Work task => Type again, exactly, the lines below from the start through the line that includes "5 | 15.05 |".

#### Extracted data ####

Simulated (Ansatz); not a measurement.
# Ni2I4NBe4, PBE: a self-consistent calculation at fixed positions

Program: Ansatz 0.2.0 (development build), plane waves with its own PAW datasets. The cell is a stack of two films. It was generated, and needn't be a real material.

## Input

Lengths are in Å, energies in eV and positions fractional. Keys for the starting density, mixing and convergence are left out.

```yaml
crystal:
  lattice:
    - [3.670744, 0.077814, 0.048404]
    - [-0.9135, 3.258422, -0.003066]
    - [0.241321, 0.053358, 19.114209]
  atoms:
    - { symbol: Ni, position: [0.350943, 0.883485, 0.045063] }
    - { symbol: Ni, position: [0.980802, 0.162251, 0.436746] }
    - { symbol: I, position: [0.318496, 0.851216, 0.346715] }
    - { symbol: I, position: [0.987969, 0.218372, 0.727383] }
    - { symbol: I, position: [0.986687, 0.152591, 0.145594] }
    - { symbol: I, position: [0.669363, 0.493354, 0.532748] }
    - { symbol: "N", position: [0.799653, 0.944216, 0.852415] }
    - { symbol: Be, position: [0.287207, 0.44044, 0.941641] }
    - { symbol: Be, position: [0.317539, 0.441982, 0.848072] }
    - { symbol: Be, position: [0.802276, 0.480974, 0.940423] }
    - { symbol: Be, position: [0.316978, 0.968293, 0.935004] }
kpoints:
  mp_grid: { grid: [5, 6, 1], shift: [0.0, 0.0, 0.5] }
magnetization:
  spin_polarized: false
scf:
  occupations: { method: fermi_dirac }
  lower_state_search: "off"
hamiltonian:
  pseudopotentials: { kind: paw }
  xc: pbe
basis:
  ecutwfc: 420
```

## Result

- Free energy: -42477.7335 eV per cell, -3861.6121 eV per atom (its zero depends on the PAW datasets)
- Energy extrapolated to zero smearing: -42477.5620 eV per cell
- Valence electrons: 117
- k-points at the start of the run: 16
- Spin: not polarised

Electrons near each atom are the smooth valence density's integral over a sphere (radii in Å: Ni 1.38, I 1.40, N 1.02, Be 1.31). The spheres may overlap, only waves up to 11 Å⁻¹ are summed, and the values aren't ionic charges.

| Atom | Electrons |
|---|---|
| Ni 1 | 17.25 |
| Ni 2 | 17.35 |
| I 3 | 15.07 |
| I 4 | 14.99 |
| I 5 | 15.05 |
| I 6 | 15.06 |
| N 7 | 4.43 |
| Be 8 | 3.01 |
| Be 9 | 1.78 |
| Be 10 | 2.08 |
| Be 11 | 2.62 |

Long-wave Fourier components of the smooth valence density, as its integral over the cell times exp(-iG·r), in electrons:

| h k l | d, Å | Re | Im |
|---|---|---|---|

####

Task output =>
Simulated (Ansatz); not a measurement.
# Ni2I4NBe4, PBE: a self-consistent calculation at fixed positions

Program: Ansatz 0.2.0 (development build), plane waves with its own PAW datasets. The cell is a stack of two films. It was generated, and needn't be a real material.

## Input

Lengths are in Å, energies in eV and positions fractional. Keys for the starting density, mixing and convergence are left out.

```yaml
crystal:
  lattice:
    - [3.670744, 0.077814, 0.048404]
    - [-0.9135, 3.258422, -0.003066]
    - [0.241321, 0.053358, 19.114209]
  atoms:
    - { symbol: Ni, position: [0.350943, 0.883485, 0.045063] }
    - { symbol: Ni, position: [0.980802, 0.162251, 0.436746] }
    - { symbol: I, position: [0.318496, 0.851216, 0.346715] }
    - { symbol: I, position: [0.987969, 0.218372, 0.727383] }
    - { symbol: I, position: [0.986687, 0.152591, 0.145594] }
    - { symbol: I, position: [0.669363, 0.493354, 0.532748] }
    - { symbol: "N", position: [0.799653, 0.944216, 0.852415] }
    - { symbol: Be, position: [0.287207, 0.44044, 0.941641] }
    - { symbol: Be, position: [0.317539, 0.441982, 0.848072] }
    - { symbol: Be, position: [0.802276, 0.480974, 0.940423] }
    - { symbol: Be, position: [0.316978, 0.968293, 0.935004] }
kpoints:
  mp_grid: { grid: [5, 6, 1], shift: [0.0, 0.0, 0.5] }
magnetization:
  spin_polarized: false
scf:
  occupations: { method: fermi_dirac }
  lower_state_search: "off"
hamiltonian:
  pseudopotentials: { kind: paw }
  xc: pbe
basis:
  ecutwfc: 420
```

## Result

- Free energy: -42477.7335 eV per cell, -3861.6121 eV per atom (its zero depends on the PAW datasets)
- Energy extrapolated to zero smearing: -42477.5620 eV per cell
- Valence electrons: 117
- k-points at the start of the run: 16
- Spin: not polarised

Electrons near each atom are the smooth valence density's integral over a sphere (radii in Å: Ni 1.38, I 1.40, N 1.02, Be 1.31). The spheres may overlap, only waves up to 11 Å⁻¹ are summed, and the values aren't ionic charges.

| Atom | Electrons |
|---|---|
| Ni 1 | 17.25 |
| Ni 2 | 17.35 |
| I 3 | 15.07 |
| I 4 | 14.99 |
| I 5 | 15.05 |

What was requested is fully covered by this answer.